▶ [Activity]:
Nothing should be output except the lines from the top of the material below through the line that contains "- Spin: not polarised", each exactly as written.

▶ [Information given]:
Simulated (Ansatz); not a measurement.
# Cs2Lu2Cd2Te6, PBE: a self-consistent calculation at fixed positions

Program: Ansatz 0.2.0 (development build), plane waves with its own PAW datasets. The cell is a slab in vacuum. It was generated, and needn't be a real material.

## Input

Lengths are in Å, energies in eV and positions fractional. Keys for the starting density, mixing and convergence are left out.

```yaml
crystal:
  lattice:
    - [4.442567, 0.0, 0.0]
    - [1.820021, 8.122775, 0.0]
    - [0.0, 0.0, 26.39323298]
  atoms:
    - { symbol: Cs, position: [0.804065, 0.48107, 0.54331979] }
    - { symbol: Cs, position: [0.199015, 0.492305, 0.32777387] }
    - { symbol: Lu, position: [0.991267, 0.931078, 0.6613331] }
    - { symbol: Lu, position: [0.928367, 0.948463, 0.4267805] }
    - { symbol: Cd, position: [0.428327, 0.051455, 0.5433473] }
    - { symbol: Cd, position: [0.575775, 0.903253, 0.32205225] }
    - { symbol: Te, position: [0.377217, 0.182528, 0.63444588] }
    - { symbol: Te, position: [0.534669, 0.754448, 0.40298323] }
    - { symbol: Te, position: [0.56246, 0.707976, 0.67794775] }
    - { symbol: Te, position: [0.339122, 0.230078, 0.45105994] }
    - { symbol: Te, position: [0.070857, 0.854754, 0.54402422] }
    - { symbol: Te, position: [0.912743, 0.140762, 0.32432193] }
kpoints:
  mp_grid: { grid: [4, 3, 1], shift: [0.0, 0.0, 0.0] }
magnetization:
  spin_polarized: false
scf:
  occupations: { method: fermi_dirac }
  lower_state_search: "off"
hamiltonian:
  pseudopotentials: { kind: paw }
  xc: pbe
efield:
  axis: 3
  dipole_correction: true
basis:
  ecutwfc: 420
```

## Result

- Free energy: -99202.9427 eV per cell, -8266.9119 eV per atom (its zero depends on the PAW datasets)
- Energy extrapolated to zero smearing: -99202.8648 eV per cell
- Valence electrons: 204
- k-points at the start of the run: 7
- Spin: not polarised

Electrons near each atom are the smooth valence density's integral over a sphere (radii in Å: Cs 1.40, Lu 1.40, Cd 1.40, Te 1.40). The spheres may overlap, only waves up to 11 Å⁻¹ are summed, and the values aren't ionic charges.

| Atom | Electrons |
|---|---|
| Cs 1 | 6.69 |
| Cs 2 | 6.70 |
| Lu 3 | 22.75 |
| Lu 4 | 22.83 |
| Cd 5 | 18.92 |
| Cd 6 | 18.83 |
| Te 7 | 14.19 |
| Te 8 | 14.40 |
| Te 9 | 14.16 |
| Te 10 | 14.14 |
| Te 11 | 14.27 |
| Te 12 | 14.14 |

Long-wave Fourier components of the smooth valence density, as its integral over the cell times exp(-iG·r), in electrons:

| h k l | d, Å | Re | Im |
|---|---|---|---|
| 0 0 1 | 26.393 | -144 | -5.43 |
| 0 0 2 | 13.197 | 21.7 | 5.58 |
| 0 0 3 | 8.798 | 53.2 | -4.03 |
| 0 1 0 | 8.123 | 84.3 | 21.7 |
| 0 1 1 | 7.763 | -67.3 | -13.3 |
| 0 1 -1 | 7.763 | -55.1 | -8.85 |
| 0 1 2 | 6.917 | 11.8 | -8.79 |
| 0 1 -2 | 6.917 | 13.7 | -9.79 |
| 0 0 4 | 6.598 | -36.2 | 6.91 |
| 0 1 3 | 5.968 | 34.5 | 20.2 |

▶ [Exercise result]:
Simulated (Ansatz); not a measurement.
# Cs2Lu2Cd2Te6, PBE: a self-consistent calculation at fixed positions

Program: Ansatz 0.2.0 (development build), plane waves with its own PAW datasets. The cell is a slab in vacuum. It was generated, and needn't be a real material.

## Input

Lengths are in Å, energies in eV and positions fractional. Keys for the starting density, mixing and convergence are left out.

```yaml
crystal:
  lattice:
    - [4.442567, 0.0, 0.0]
    - [1.820021, 8.122775, 0.0]
    - [0.0, 0.0, 26.39323298]
  atoms:
    - { symbol: Cs, position: [0.804065, 0.48107, 0.54331979] }
    - { symbol: Cs, position: [0.199015, 0.492305, 0.32777387] }
    - { symbol: Lu, position: [0.991267, 0.931078, 0.6613331] }
    - { symbol: Lu, position: [0.928367, 0.948463, 0.4267805] }
    - { symbol: Cd, position: [0.428327, 0.051455, 0.5433473] }
    - { symbol: Cd, position: [0.575775, 0.903253, 0.32205225] }
    - { symbol: Te, position: [0.377217, 0.182528, 0.63444588] }
    - { symbol: Te, position: [0.534669, 0.754448, 0.40298323] }
    - { symbol: Te, position: [0.56246, 0.707976, 0.67794775] }
    - { symbol: Te, position: [0.339122, 0.230078, 0.45105994] }
    - { symbol: Te, position: [0.070857, 0.854754, 0.54402422] }
    - { symbol: Te, position: [0.912743, 0.140762, 0.32432193] }
kpoints:
  mp_grid: { grid: [4, 3, 1], shift: [0.0, 0.0, 0.0] }
magnetization:
  spin_polarized: false
scf:
  occupations: { method: fermi_dirac }
  lower_state_search: "off"
hamiltonian:
  pseudopotentials: { kind: paw }
  xc: pbe
efield:
  axis: 3
  dipole_correction: true
basis:
  ecutwfc: 420
```

## Result

- Free energy: -99202.9427 eV per cell, -8266.9119 eV per atom (its zero depends on the PAW datasets)
- Energy extrapolated to zero smearing: -99202.8648 eV per cell
- Valence electrons: 204
- k-points at the start of the run: 7
- Spin: not polarised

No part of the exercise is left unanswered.